▶ [Material shown]:
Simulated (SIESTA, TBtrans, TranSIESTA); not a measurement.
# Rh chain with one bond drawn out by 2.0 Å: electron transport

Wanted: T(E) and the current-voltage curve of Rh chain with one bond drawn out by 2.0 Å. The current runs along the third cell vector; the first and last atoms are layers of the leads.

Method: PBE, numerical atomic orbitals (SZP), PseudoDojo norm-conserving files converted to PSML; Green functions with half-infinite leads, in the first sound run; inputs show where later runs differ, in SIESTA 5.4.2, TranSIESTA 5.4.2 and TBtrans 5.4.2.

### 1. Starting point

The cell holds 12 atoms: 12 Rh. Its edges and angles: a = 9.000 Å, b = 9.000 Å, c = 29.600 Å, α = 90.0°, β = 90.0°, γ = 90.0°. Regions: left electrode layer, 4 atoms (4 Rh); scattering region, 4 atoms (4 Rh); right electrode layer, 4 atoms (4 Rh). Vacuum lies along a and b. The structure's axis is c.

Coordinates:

▶ [Activity]: The material shown above is to be retyped in full, without alteration.

▶ [Exercise output]:
Simulated (SIESTA, TBtrans, TranSIESTA); not a measurement.
# Rh chain with one bond drawn out by 2.0 Å: electron transport

Wanted: T(E) and the current-voltage curve of Rh chain with one bond drawn out by 2.0 Å. The current runs along the third cell vector; the first and last atoms are layers of the leads.

Method: PBE, numerical atomic orbitals (SZP), PseudoDojo norm-conserving files converted to PSML; Green functions with half-infinite leads, in the first sound run; inputs show where later runs differ, in SIESTA 5.4.2, TranSIESTA 5.4.2 and TBtrans 5.4.2.

### 1. Starting point

The cell holds 12 atoms: 12 Rh. Its edges and angles: a = 9.000 Å, b = 9.000 Å, c = 29.600 Å, α = 90.0°, β = 90.0°, γ = 90.0°. Regions: left electrode layer, 4 atoms (4 Rh); scattering region, 4 atoms (4 Rh); right electrode layer, 4 atoms (4 Rh). Vacuum lies along a and b. The structure's axis is c.

Coordinates:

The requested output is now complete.